[Start of section]

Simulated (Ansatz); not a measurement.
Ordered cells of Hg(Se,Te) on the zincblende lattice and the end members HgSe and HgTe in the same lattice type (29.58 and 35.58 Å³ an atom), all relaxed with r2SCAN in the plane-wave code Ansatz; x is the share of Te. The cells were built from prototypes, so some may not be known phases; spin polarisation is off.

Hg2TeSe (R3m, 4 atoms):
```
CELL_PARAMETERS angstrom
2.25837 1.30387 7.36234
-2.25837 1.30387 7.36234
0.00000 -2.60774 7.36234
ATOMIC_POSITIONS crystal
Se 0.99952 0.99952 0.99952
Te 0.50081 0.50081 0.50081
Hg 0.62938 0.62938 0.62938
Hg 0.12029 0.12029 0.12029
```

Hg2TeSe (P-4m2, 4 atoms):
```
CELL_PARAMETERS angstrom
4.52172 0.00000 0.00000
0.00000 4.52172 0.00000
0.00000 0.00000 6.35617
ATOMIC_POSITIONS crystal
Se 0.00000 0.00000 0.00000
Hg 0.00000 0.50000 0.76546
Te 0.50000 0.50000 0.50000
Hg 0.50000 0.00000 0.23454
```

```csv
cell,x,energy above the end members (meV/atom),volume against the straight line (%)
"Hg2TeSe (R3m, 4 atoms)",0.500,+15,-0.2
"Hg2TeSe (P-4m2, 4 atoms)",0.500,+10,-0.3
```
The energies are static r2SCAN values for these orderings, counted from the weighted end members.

[End of section]

ASSIGNED TASK: What is needed is an exact repetition of the lines from the first line of the records through the line containing "Ordered cells of", both ends included, and nothing more.

EXERCISE RESPONSE:
Simulated (Ansatz); not a measurement.
Ordered cells of Hg(Se,Te) on the zincblende lattice and the end members HgSe and HgTe in the same lattice type (29.58 and 35.58 Å³ an atom), all relaxed with r2SCAN in the plane-wave code Ansatz; x is the share of Te. The cells were built from prototypes, so some may not be known phases; spin polarisation is off.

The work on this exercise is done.